______________________________
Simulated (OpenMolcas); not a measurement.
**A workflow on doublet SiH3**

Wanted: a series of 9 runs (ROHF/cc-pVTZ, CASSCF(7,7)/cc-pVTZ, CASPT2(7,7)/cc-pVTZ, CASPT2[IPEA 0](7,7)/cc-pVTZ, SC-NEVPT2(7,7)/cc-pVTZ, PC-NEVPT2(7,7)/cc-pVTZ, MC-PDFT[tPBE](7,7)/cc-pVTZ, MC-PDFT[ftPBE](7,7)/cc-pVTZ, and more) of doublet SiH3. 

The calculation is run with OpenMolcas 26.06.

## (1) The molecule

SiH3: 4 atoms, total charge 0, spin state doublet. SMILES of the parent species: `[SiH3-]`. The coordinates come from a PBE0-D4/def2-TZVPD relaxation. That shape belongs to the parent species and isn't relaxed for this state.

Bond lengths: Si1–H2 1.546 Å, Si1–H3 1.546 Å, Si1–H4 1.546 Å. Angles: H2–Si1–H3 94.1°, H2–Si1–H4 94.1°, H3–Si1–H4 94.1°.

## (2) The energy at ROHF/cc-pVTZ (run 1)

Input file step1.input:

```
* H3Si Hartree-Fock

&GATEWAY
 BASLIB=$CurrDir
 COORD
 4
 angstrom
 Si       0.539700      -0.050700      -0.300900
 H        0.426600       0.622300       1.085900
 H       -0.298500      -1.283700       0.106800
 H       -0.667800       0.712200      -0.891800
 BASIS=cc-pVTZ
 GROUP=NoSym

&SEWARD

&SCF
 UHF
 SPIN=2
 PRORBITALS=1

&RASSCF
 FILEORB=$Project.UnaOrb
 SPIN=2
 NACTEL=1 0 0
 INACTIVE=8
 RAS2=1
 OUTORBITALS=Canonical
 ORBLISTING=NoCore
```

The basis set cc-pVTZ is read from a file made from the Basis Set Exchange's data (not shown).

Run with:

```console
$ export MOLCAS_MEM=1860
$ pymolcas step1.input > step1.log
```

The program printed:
______________________________

Exercise →
For the listing above, print only the lines starting at the line containing "Wanted: a series" and ending at the line containing "SiH3: 4 atoms, total", exactly, both included.

Written reply →
Wanted: a series of 9 runs (ROHF/cc-pVTZ, CASSCF(7,7)/cc-pVTZ, CASPT2(7,7)/cc-pVTZ, CASPT2[IPEA 0](7,7)/cc-pVTZ, SC-NEVPT2(7,7)/cc-pVTZ, PC-NEVPT2(7,7)/cc-pVTZ, MC-PDFT[tPBE](7,7)/cc-pVTZ, MC-PDFT[ftPBE](7,7)/cc-pVTZ, and more) of doublet SiH3. 

The calculation is run with OpenMolcas 26.06.

## (1) The molecule

SiH3: 4 atoms, total charge 0, spin state doublet. SMILES of the parent species: `[SiH3-]`. The coordinates come from a PBE0-D4/def2-TZVPD relaxation. That shape belongs to the parent species and isn't relaxed for this state.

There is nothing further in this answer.